WORK ITEM:
Write out the listing below exactly, beginning at its first line and ending with the line that contains "0.19 | 370 |".

GIVEN ENTRIES:
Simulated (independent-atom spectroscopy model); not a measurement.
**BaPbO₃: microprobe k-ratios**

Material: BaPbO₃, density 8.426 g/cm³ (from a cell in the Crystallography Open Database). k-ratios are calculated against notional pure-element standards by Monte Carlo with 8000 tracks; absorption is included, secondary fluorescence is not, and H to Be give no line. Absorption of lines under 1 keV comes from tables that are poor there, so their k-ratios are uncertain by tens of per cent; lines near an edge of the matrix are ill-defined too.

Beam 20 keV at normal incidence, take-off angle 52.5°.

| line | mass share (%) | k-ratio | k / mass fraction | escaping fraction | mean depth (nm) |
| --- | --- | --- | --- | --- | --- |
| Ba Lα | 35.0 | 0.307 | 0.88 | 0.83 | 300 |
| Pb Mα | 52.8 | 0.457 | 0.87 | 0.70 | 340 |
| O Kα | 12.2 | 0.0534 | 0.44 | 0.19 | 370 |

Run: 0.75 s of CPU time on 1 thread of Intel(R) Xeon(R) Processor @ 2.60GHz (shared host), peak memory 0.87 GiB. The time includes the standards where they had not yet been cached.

PROBLEM SOLUTION:
Simulated (independent-atom spectroscopy model); not a measurement.
**BaPbO₃: microprobe k-ratios**

Material: BaPbO₃, density 8.426 g/cm³ (from a cell in the Crystallography Open Database). k-ratios are calculated against notional pure-element standards by Monte Carlo with 8000 tracks; absorption is included, secondary fluorescence is not, and H to Be give no line. Absorption of lines under 1 keV comes from tables that are poor there, so their k-ratios are uncertain by tens of per cent; lines near an edge of the matrix are ill-defined too.

Beam 20 keV at normal incidence, take-off angle 52.5°.

| line | mass share (%) | k-ratio | k / mass fraction | escaping fraction | mean depth (nm) |
| --- | --- | --- | --- | --- | --- |
| Ba Lα | 35.0 | 0.307 | 0.88 | 0.83 | 300 |
| Pb Mα | 52.8 | 0.457 | 0.87 | 0.70 | 340 |
| O Kα | 12.2 | 0.0534 | 0.44 | 0.19 | 370 |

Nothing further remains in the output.